- Opening Delimiter -

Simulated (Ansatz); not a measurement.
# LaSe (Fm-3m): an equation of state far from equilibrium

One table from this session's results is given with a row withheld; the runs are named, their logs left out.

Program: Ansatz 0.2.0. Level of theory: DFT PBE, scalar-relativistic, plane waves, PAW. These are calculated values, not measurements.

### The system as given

- Closing Delimiter -

## [Assigned task]
For each line shown above, write an exact copy.

## [Task response]
Simulated (Ansatz); not a measurement.
# LaSe (Fm-3m): an equation of state far from equilibrium

One table from this session's results is given with a row withheld; the runs are named, their logs left out.

Program: Ansatz 0.2.0. Level of theory: DFT PBE, scalar-relativistic, plane waves, PAW. These are calculated values, not measurements.

### The system as given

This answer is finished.